### RECORDS PROVIDED
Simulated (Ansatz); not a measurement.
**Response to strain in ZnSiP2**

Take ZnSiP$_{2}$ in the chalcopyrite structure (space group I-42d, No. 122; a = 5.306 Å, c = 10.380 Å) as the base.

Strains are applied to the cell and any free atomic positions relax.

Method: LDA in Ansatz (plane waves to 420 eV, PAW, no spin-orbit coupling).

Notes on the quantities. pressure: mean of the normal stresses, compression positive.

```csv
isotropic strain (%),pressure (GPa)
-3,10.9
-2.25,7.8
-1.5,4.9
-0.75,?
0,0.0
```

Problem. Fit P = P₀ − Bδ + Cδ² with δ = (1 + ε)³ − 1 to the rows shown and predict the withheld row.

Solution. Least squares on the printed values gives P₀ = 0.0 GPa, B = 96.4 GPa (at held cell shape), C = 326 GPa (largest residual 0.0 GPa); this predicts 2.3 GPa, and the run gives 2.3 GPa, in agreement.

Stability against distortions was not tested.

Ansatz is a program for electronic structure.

### ACTION ITEM
Among the records above, repeat exactly the line with "Strains are applied", the line with "Stability against distortions was not tested.", and every line in between, and only those.

### RESPONSE BOX
Strains are applied to the cell and any free atomic positions relax.

Method: LDA in Ansatz (plane waves to 420 eV, PAW, no spin-orbit coupling).

Notes on the quantities. pressure: mean of the normal stresses, compression positive.

```csv
isotropic strain (%),pressure (GPa)
-3,10.9
-2.25,7.8
-1.5,4.9
-0.75,?
0,0.0
```

Problem. Fit P = P₀ − Bδ + Cδ² with δ = (1 + ε)³ − 1 to the rows shown and predict the withheld row.

Solution. Least squares on the printed values gives P₀ = 0.0 GPa, B = 96.4 GPa (at held cell shape), C = 326 GPa (largest residual 0.0 GPa); this predicts 2.3 GPa, and the run gives 2.3 GPa, in agreement.

Stability against distortions was not tested.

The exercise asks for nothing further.